Retype all of the data shown below, keeping every character the same.

> [RECORDS SHOWN]:

○ ○ ○ ○ ○

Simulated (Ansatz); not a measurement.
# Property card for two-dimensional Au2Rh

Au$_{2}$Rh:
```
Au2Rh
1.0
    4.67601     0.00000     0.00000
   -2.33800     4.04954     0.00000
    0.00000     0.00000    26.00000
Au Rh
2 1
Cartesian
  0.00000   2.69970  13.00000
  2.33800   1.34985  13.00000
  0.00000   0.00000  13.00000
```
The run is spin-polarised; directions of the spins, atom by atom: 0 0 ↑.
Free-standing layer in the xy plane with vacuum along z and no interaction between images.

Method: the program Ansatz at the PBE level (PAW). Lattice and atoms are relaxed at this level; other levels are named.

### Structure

○ ○ ○ ○ ○

> [TASK ANSWER]:
Simulated (Ansatz); not a measurement.
# Property card for two-dimensional Au2Rh

Au$_{2}$Rh:
```
Au2Rh
1.0
    4.67601     0.00000     0.00000
   -2.33800     4.04954     0.00000
    0.00000     0.00000    26.00000
Au Rh
2 1
Cartesian
  0.00000   2.69970  13.00000
  2.33800   1.34985  13.00000
  0.00000   0.00000  13.00000
```
The run is spin-polarised; directions of the spins, atom by atom: 0 0 ↑.
Free-standing layer in the xy plane with vacuum along z and no interaction between images.

Method: the program Ansatz at the PBE level (PAW). Lattice and atoms are relaxed at this level; other levels are named.

### Structure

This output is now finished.